* [TASK ITEM]:
Would you output all the entries below without altering a word?

* [DATASET EXCERPTS]:

+ + + + + + +

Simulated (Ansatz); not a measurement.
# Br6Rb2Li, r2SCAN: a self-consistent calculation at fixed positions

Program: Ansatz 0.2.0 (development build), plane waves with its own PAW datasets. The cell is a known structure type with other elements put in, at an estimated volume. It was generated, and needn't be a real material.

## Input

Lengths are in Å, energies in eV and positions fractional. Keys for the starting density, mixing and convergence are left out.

+ + + + + + +

* [WORKED SOLUTION]:
Simulated (Ansatz); not a measurement.
# Br6Rb2Li, r2SCAN: a self-consistent calculation at fixed positions

Program: Ansatz 0.2.0 (development build), plane waves with its own PAW datasets. The cell is a known structure type with other elements put in, at an estimated volume. It was generated, and needn't be a real material.

## Input

Lengths are in Å, energies in eV and positions fractional. Keys for the starting density, mixing and convergence are left out.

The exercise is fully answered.